- [REQUIREMENT]
Below are entries; print them exactly from the first line through the one containing "crossing field E_up = 2.421 MV/cm".

━━━━━━
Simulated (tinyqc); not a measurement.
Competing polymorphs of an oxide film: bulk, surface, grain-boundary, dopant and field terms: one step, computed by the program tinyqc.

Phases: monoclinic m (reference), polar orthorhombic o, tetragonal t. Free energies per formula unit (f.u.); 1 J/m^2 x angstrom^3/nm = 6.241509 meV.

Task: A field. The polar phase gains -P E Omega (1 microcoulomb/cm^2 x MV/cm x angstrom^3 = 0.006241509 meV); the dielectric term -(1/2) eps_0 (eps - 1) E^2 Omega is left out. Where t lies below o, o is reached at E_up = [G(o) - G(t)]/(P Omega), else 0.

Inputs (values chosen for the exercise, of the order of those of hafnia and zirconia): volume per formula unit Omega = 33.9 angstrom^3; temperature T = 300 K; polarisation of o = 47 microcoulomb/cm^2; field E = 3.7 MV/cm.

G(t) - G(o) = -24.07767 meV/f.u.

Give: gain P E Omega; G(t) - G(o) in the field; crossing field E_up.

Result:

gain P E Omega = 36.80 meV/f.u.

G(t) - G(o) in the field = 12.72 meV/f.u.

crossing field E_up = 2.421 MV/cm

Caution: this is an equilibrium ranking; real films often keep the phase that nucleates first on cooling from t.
━━━━━━

- [ANSWER SECTION]
Simulated (tinyqc); not a measurement.
Competing polymorphs of an oxide film: bulk, surface, grain-boundary, dopant and field terms: one step, computed by the program tinyqc.

Phases: monoclinic m (reference), polar orthorhombic o, tetragonal t. Free energies per formula unit (f.u.); 1 J/m^2 x angstrom^3/nm = 6.241509 meV.

Task: A field. The polar phase gains -P E Omega (1 microcoulomb/cm^2 x MV/cm x angstrom^3 = 0.006241509 meV); the dielectric term -(1/2) eps_0 (eps - 1) E^2 Omega is left out. Where t lies below o, o is reached at E_up = [G(o) - G(t)]/(P Omega), else 0.

Inputs (values chosen for the exercise, of the order of those of hafnia and zirconia): volume per formula unit Omega = 33.9 angstrom^3; temperature T = 300 K; polarisation of o = 47 microcoulomb/cm^2; field E = 3.7 MV/cm.

G(t) - G(o) = -24.07767 meV/f.u.

Give: gain P E Omega; G(t) - G(o) in the field; crossing field E_up.

Result:

gain P E Omega = 36.80 meV/f.u.

G(t) - G(o) in the field = 12.72 meV/f.u.

crossing field E_up = 2.421 MV/cm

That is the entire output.